__TASK ITEM__: Produce an exact transcription of every entry.

__SOURCE DATA__:
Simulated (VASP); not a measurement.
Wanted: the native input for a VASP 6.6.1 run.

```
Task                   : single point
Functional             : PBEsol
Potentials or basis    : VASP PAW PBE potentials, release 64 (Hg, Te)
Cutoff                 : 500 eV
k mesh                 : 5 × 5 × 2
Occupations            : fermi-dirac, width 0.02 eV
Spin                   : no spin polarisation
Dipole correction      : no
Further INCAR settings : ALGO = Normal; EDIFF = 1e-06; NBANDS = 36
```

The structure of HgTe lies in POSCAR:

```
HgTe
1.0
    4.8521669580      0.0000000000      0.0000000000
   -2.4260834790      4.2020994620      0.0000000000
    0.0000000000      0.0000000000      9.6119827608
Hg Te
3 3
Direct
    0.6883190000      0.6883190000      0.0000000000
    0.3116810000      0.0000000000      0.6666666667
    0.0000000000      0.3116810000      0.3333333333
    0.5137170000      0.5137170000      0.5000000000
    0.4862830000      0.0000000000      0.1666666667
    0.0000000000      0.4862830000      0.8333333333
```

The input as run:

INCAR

__ANSWER SPACE__:
Simulated (VASP); not a measurement.
Wanted: the native input for a VASP 6.6.1 run.

```
Task                   : single point
Functional             : PBEsol
Potentials or basis    : VASP PAW PBE potentials, release 64 (Hg, Te)
Cutoff                 : 500 eV
k mesh                 : 5 × 5 × 2
Occupations            : fermi-dirac, width 0.02 eV
Spin                   : no spin polarisation
Dipole correction      : no
Further INCAR settings : ALGO = Normal; EDIFF = 1e-06; NBANDS = 36
```

The structure of HgTe lies in POSCAR:

```
HgTe
1.0
    4.8521669580      0.0000000000      0.0000000000
   -2.4260834790      4.2020994620      0.0000000000
    0.0000000000      0.0000000000      9.6119827608
Hg Te
3 3
Direct
    0.6883190000      0.6883190000      0.0000000000
    0.3116810000      0.0000000000      0.6666666667
    0.0000000000      0.3116810000      0.3333333333
    0.5137170000      0.5137170000      0.5000000000
    0.4862830000      0.0000000000      0.1666666667
    0.0000000000      0.4862830000      0.8333333333
```

The input as run:

INCAR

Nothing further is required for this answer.